▶ ASSIGNED TASK
The complete listing should be restated word for word.

▶ GIVEN DATA
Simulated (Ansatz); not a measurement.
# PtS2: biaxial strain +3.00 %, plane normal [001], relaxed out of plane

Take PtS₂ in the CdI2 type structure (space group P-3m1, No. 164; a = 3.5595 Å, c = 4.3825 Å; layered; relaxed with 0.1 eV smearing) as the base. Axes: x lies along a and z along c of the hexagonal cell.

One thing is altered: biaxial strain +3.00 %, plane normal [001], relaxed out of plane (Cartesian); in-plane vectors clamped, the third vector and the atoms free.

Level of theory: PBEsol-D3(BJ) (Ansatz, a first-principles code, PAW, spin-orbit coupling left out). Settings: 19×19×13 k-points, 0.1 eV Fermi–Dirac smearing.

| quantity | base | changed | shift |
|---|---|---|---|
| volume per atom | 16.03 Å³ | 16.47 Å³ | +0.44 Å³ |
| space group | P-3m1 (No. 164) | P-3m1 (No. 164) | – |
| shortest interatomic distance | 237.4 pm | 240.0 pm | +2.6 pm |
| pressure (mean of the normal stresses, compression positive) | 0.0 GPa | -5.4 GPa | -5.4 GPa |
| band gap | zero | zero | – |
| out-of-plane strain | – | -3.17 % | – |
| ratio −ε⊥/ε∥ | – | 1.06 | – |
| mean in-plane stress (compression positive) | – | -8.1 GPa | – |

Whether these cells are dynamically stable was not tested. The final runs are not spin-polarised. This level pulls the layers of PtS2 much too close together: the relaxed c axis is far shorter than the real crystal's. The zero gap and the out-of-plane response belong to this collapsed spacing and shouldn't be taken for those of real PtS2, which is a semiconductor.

▶ WRITTEN ANSWER
Simulated (Ansatz); not a measurement.
# PtS2: biaxial strain +3.00 %, plane normal [001], relaxed out of plane

Take PtS₂ in the CdI2 type structure (space group P-3m1, No. 164; a = 3.5595 Å, c = 4.3825 Å; layered; relaxed with 0.1 eV smearing) as the base. Axes: x lies along a and z along c of the hexagonal cell.

One thing is altered: biaxial strain +3.00 %, plane normal [001], relaxed out of plane (Cartesian); in-plane vectors clamped, the third vector and the atoms free.

Level of theory: PBEsol-D3(BJ) (Ansatz, a first-principles code, PAW, spin-orbit coupling left out). Settings: 19×19×13 k-points, 0.1 eV Fermi–Dirac smearing.

| quantity | base | changed | shift |
|---|---|---|---|
| volume per atom | 16.03 Å³ | 16.47 Å³ | +0.44 Å³ |
| space group | P-3m1 (No. 164) | P-3m1 (No. 164) | – |
| shortest interatomic distance | 237.4 pm | 240.0 pm | +2.6 pm |
| pressure (mean of the normal stresses, compression positive) | 0.0 GPa | -5.4 GPa | -5.4 GPa |
| band gap | zero | zero | – |
| out-of-plane strain | – | -3.17 % | – |
| ratio −ε⊥/ε∥ | – | 1.06 | – |
| mean in-plane stress (compression positive) | – | -8.1 GPa | – |

Whether these cells are dynamically stable was not tested. The final runs are not spin-polarised. This level pulls the layers of PtS2 much too close together: the relaxed c axis is far shorter than the real crystal's. The zero gap and the out-of-plane response belong to this collapsed spacing and shouldn't be taken for those of real PtS2, which is a semiconductor.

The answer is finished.